* _Activity_: The records below are to be retyped in full. Keep every word.

* _Source material_:
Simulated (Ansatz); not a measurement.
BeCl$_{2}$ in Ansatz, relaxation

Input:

* _Exercise answer_:
Simulated (Ansatz); not a measurement.
BeCl$_{2}$ in Ansatz, relaxation

Input:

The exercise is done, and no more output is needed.